- [Work task] Please copy the leading lines of the entries below exactly, concluding with the line in which "Y₂Co₃Ge₅: microprobe k-ratios" occurs.

- [Data for analysis]
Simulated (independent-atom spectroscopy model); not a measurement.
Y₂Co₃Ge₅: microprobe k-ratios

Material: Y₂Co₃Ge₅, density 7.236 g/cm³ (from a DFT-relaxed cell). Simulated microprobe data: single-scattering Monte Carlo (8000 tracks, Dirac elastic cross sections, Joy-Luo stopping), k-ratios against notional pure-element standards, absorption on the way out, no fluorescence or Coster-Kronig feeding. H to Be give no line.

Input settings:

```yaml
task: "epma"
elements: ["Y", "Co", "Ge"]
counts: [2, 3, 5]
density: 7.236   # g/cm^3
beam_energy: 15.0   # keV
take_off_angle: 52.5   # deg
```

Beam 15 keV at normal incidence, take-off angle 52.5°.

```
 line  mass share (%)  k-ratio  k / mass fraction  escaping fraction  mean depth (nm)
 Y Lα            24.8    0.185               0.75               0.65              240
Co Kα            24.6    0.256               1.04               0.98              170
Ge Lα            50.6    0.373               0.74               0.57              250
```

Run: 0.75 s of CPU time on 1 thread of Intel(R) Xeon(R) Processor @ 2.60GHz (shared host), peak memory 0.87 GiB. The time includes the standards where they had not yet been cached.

- [Written answer]
Simulated (independent-atom spectroscopy model); not a measurement.
Y₂Co₃Ge₅: microprobe k-ratios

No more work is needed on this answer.